□ □ □ □ □ □ □

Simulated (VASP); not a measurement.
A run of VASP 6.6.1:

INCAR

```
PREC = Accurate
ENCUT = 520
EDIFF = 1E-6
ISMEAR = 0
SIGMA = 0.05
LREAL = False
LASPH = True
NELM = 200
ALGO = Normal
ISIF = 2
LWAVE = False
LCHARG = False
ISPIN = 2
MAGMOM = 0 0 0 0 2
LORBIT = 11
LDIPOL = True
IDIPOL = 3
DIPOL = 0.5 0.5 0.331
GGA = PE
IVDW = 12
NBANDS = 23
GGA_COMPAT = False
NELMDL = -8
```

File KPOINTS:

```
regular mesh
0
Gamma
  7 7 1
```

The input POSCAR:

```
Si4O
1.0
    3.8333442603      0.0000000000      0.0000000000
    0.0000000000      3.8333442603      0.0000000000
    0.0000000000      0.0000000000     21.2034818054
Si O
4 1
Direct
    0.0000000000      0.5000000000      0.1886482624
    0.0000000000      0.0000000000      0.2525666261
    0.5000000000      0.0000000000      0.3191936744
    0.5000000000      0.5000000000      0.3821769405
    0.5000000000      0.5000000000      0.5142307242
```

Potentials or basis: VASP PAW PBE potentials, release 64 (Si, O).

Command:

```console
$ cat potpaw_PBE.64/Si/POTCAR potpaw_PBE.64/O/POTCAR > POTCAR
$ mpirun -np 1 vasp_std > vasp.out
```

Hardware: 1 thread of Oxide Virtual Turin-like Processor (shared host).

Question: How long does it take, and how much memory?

□ □ □ □ □ □ □

▸ **WORK INSTRUCTION**:
Retype the entries exactly from the first line, stopping after the line with "Hardware: 1 thread".

▸ **EXERCISE OUTPUT**:
Simulated (VASP); not a measurement.
A run of VASP 6.6.1:

INCAR

```
PREC = Accurate
ENCUT = 520
EDIFF = 1E-6
ISMEAR = 0
SIGMA = 0.05
LREAL = False
LASPH = True
NELM = 200
ALGO = Normal
ISIF = 2
LWAVE = False
LCHARG = False
ISPIN = 2
MAGMOM = 0 0 0 0 2
LORBIT = 11
LDIPOL = True
IDIPOL = 3
DIPOL = 0.5 0.5 0.331
GGA = PE
IVDW = 12
NBANDS = 23
GGA_COMPAT = False
NELMDL = -8
```

File KPOINTS:

```
regular mesh
0
Gamma
  7 7 1
```

The input POSCAR:

```
Si4O
1.0
    3.8333442603      0.0000000000      0.0000000000
    0.0000000000      3.8333442603      0.0000000000
    0.0000000000      0.0000000000     21.2034818054
Si O
4 1
Direct
    0.0000000000      0.5000000000      0.1886482624
    0.0000000000      0.0000000000      0.2525666261
    0.5000000000      0.0000000000      0.3191936744
    0.5000000000      0.5000000000      0.3821769405
    0.5000000000      0.5000000000      0.5142307242
```

Potentials or basis: VASP PAW PBE potentials, release 64 (Si, O).

Command:

```console
$ cat potpaw_PBE.64/Si/POTCAR potpaw_PBE.64/O/POTCAR > POTCAR
$ mpirun -np 1 vasp_std > vasp.out
```

Hardware: 1 thread of Oxide Virtual Turin-like Processor (shared host).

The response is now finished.